>>
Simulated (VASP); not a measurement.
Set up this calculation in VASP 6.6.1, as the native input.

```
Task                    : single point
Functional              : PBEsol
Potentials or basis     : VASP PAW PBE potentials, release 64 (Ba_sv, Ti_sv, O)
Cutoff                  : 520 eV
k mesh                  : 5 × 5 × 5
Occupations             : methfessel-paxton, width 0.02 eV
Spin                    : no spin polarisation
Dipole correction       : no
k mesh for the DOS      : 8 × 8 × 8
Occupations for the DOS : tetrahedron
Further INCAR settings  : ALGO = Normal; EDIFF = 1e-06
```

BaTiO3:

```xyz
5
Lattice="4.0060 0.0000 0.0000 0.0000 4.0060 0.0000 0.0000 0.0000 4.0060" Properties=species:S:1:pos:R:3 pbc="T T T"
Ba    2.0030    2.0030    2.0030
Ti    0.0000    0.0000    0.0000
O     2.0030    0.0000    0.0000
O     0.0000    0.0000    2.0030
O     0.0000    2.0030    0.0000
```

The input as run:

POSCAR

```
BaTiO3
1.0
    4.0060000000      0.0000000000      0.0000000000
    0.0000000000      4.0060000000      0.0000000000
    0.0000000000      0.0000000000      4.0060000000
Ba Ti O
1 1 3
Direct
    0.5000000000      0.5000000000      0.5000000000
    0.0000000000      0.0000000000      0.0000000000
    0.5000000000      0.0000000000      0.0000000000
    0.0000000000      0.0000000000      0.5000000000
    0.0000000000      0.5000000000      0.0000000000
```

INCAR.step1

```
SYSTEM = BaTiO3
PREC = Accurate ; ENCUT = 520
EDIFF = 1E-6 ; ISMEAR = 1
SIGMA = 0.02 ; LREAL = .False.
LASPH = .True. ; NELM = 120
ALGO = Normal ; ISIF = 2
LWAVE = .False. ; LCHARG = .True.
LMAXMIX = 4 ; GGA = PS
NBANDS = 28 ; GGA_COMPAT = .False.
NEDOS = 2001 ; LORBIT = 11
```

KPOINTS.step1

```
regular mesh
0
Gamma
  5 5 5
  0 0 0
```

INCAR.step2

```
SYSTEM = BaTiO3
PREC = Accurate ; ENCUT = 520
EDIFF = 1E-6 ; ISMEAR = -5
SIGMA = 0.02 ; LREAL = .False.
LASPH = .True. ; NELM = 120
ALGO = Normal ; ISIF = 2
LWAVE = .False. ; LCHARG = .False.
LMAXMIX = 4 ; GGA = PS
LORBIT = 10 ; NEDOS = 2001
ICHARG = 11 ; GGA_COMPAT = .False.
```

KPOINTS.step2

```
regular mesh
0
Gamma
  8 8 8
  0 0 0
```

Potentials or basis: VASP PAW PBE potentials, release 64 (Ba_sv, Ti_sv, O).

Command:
<<

Action item
Copy out, word for word, the part of the entries above that begins at the line with "KPOINTS.step2" and ends at the line with "Potentials or basis: VASP", including both.

Response area
KPOINTS.step2

```
regular mesh
0
Gamma
  8 8 8
  0 0 0
```

Potentials or basis: VASP PAW PBE potentials, release 64 (Ba_sv, Ti_sv, O).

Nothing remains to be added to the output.